» Work item:
Your task is to repeat the entries exactly from their first line through the line with "Program: Ansatz 0.2.0", and to stop there.

================================
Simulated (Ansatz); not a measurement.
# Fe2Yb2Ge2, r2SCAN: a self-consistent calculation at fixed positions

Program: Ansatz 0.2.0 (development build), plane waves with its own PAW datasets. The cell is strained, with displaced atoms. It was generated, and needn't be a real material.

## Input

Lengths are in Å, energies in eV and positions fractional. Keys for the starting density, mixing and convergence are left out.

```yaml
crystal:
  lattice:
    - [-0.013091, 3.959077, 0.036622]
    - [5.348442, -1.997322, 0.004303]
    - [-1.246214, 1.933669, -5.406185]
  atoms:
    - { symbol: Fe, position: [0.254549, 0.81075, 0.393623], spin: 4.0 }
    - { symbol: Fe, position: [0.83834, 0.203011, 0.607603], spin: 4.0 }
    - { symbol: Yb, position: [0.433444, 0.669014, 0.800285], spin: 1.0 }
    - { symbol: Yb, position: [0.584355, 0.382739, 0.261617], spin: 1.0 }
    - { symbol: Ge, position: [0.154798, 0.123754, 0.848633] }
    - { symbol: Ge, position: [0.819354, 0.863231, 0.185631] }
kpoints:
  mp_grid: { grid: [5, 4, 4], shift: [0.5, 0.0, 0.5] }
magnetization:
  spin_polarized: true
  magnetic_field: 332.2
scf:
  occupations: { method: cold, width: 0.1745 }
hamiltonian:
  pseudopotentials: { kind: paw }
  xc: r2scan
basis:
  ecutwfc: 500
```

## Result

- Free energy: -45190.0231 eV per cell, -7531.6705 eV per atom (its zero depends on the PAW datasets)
================================

» Worked solution:
Simulated (Ansatz); not a measurement.
# Fe2Yb2Ge2, r2SCAN: a self-consistent calculation at fixed positions

Program: Ansatz 0.2.0 (development build), plane waves with its own PAW datasets. The cell is strained, with displaced atoms. It was generated, and needn't be a real material.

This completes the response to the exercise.